- ACTION ITEM -
Transcribe the material from its first line onward, ending with the line that contains "Lengths are in" and adding nothing beyond it.

============
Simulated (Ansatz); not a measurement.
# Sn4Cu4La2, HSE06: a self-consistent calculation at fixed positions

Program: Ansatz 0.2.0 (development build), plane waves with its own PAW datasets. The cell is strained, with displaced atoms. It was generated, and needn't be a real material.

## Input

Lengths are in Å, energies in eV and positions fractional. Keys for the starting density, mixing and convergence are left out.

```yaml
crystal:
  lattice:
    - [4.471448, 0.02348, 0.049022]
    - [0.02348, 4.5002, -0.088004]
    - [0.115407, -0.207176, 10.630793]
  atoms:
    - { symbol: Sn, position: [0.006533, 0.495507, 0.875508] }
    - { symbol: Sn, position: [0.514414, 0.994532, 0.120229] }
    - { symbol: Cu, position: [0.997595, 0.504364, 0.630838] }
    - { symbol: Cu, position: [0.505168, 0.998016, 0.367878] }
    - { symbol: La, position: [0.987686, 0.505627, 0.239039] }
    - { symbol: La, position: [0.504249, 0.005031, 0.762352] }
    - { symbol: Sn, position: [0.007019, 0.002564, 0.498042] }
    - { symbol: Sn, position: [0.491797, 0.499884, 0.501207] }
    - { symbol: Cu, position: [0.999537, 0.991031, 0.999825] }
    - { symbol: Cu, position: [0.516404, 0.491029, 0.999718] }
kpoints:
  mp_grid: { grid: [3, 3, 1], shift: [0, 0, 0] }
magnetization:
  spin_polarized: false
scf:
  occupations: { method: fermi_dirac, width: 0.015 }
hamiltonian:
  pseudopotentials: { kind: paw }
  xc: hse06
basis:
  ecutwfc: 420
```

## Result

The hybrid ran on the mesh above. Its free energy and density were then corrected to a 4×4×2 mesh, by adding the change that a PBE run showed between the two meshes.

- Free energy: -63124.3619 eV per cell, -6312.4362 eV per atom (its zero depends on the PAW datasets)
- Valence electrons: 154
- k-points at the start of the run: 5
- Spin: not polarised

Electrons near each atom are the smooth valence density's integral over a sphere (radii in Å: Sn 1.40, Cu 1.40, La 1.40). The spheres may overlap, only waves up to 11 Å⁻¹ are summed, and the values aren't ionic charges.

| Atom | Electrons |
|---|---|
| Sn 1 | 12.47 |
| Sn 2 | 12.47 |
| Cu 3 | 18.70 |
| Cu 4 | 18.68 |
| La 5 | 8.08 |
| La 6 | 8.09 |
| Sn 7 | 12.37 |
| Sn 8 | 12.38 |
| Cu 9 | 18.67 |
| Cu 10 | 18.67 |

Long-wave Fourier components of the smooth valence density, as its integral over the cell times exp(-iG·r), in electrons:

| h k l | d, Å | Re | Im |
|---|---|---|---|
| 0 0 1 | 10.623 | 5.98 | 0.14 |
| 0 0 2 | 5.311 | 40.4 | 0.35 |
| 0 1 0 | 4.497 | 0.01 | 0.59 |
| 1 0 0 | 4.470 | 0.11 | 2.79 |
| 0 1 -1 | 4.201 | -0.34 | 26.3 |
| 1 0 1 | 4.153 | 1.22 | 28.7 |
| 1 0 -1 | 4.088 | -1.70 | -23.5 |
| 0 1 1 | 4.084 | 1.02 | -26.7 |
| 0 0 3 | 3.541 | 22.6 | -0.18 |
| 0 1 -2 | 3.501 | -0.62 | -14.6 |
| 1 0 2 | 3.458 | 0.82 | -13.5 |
============

- ANSWER SECTION -
Simulated (Ansatz); not a measurement.
# Sn4Cu4La2, HSE06: a self-consistent calculation at fixed positions

Program: Ansatz 0.2.0 (development build), plane waves with its own PAW datasets. The cell is strained, with displaced atoms. It was generated, and needn't be a real material.

## Input

Lengths are in Å, energies in eV and positions fractional. Keys for the starting density, mixing and convergence are left out.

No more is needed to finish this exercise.